• Records shown:
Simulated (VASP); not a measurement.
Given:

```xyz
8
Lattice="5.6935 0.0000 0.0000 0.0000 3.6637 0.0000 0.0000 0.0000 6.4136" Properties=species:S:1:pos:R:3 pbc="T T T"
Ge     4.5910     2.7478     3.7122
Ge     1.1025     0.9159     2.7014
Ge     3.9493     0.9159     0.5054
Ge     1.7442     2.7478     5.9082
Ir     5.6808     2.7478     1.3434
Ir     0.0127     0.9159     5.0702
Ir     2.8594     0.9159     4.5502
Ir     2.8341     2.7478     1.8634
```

• Exercise: Print the entries once more, character for character.

• Task solution:
Simulated (VASP); not a measurement.
Given:

```xyz
8
Lattice="5.6935 0.0000 0.0000 0.0000 3.6637 0.0000 0.0000 0.0000 6.4136" Properties=species:S:1:pos:R:3 pbc="T T T"
Ge     4.5910     2.7478     3.7122
Ge     1.1025     0.9159     2.7014
Ge     3.9493     0.9159     0.5054
Ge     1.7442     2.7478     5.9082
Ir     5.6808     2.7478     1.3434
Ir     0.0127     0.9159     5.0702
Ir     2.8594     0.9159     4.5502
Ir     2.8341     2.7478     1.8634
```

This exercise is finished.